========================
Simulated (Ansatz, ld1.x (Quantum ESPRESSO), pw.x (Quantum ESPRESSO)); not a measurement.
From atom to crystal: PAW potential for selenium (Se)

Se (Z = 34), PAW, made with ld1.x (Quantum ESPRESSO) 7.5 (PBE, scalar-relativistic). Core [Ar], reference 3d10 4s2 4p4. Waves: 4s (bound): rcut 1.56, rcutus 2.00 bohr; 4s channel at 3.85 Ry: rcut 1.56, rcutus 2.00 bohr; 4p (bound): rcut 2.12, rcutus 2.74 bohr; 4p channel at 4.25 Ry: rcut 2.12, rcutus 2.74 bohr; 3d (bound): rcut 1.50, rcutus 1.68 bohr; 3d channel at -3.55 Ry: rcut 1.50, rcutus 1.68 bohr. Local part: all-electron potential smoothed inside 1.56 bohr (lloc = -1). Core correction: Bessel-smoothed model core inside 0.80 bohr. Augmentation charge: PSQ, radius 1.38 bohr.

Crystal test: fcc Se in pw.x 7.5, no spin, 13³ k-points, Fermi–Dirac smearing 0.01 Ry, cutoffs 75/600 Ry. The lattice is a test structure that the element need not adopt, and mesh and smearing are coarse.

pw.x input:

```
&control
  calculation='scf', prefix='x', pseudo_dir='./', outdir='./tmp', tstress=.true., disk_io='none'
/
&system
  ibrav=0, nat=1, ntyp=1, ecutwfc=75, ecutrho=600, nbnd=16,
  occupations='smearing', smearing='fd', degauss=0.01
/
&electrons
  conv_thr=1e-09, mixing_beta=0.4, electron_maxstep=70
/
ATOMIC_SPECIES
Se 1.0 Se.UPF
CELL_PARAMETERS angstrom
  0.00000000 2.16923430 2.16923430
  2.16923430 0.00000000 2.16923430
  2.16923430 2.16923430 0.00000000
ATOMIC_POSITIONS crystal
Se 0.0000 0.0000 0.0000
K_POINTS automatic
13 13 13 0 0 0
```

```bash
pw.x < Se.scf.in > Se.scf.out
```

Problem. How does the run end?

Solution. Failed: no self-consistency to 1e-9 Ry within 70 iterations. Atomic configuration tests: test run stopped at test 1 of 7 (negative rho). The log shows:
========================

## Work instruction
The reply should hold only the lines of the listing above starting at the line containing "Se (Z = 34), PAW, made" and ending at the line containing "Problem. How does the run end?", exactly as written.

## Answer section
Se (Z = 34), PAW, made with ld1.x (Quantum ESPRESSO) 7.5 (PBE, scalar-relativistic). Core [Ar], reference 3d10 4s2 4p4. Waves: 4s (bound): rcut 1.56, rcutus 2.00 bohr; 4s channel at 3.85 Ry: rcut 1.56, rcutus 2.00 bohr; 4p (bound): rcut 2.12, rcutus 2.74 bohr; 4p channel at 4.25 Ry: rcut 2.12, rcutus 2.74 bohr; 3d (bound): rcut 1.50, rcutus 1.68 bohr; 3d channel at -3.55 Ry: rcut 1.50, rcutus 1.68 bohr. Local part: all-electron potential smoothed inside 1.56 bohr (lloc = -1). Core correction: Bessel-smoothed model core inside 0.80 bohr. Augmentation charge: PSQ, radius 1.38 bohr.

Crystal test: fcc Se in pw.x 7.5, no spin, 13³ k-points, Fermi–Dirac smearing 0.01 Ry, cutoffs 75/600 Ry. The lattice is a test structure that the element need not adopt, and mesh and smearing are coarse.

pw.x input:

```
&control
  calculation='scf', prefix='x', pseudo_dir='./', outdir='./tmp', tstress=.true., disk_io='none'
/
&system
  ibrav=0, nat=1, ntyp=1, ecutwfc=75, ecutrho=600, nbnd=16,
  occupations='smearing', smearing='fd', degauss=0.01
/
&electrons
  conv_thr=1e-09, mixing_beta=0.4, electron_maxstep=70
/
ATOMIC_SPECIES
Se 1.0 Se.UPF
CELL_PARAMETERS angstrom
  0.00000000 2.16923430 2.16923430
  2.16923430 0.00000000 2.16923430
  2.16923430 2.16923430 0.00000000
ATOMIC_POSITIONS crystal
Se 0.0000 0.0000 0.0000
K_POINTS automatic
13 13 13 0 0 0
```

```bash
pw.x < Se.scf.in > Se.scf.out
```

Problem. How does the run end?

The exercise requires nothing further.